** ENTRIES PROVIDED follows **

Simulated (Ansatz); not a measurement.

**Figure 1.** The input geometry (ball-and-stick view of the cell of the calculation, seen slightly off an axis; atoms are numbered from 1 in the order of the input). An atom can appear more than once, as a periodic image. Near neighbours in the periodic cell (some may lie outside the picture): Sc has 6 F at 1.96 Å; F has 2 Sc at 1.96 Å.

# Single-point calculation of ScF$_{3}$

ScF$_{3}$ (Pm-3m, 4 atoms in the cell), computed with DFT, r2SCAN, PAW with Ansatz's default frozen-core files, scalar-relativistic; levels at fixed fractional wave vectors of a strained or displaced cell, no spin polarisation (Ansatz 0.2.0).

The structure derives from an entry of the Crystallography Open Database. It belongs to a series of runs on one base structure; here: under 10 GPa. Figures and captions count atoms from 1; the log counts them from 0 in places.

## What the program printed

** End of ENTRIES PROVIDED **

## ASSIGNMENT
Please write out the material word for word from its first line through the line holding "The structure derives", including both, and no line past it.

## ANSWER AREA
Simulated (Ansatz); not a measurement.

**Figure 1.** The input geometry (ball-and-stick view of the cell of the calculation, seen slightly off an axis; atoms are numbered from 1 in the order of the input). An atom can appear more than once, as a periodic image. Near neighbours in the periodic cell (some may lie outside the picture): Sc has 6 F at 1.96 Å; F has 2 Sc at 1.96 Å.

# Single-point calculation of ScF$_{3}$

ScF$_{3}$ (Pm-3m, 4 atoms in the cell), computed with DFT, r2SCAN, PAW with Ansatz's default frozen-core files, scalar-relativistic; levels at fixed fractional wave vectors of a strained or displaced cell, no spin polarisation (Ansatz 0.2.0).

The structure derives from an entry of the Crystallography Open Database. It belongs to a series of runs on one base structure; here: under 10 GPa. Figures and captions count atoms from 1; the log counts them from 0 in places.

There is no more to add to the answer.